The data —
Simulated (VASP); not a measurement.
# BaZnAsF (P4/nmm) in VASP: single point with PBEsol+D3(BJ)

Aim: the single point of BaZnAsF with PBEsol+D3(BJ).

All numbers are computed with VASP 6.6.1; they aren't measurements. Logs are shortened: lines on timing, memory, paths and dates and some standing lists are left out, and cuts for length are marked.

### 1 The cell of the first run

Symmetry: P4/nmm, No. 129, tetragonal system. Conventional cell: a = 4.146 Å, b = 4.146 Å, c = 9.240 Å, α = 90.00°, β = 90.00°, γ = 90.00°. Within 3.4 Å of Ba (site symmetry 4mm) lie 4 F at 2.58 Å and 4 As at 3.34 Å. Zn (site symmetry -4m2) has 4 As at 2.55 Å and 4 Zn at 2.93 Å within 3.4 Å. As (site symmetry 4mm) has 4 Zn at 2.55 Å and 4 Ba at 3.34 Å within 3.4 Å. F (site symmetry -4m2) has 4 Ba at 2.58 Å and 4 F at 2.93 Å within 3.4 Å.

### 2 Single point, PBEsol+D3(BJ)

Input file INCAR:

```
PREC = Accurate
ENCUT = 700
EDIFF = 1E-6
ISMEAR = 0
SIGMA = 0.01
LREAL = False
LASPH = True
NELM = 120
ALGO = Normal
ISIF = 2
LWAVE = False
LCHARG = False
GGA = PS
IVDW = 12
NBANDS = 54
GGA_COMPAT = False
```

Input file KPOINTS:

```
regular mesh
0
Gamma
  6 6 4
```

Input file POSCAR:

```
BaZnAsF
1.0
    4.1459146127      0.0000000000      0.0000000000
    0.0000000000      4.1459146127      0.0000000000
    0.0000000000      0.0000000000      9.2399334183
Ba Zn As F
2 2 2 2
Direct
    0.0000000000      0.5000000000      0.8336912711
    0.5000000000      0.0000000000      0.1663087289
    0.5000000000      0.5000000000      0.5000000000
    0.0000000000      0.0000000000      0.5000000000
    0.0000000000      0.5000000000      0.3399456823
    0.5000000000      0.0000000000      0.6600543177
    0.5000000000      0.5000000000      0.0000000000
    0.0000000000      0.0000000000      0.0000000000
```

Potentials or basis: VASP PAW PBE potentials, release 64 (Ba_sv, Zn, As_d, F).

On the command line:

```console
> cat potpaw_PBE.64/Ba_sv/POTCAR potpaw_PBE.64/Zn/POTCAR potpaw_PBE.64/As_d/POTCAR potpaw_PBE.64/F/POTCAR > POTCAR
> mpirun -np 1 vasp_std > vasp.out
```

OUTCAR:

Required action — The entries above hold a line with "All numbers are" and a later line with "### 1 The cell of the first run". Write out exactly those lines and all lines between, nothing more.

Task solution —
All numbers are computed with VASP 6.6.1; they aren't measurements. Logs are shortened: lines on timing, memory, paths and dates and some standing lists are left out, and cuts for length are marked.

### 1 The cell of the first run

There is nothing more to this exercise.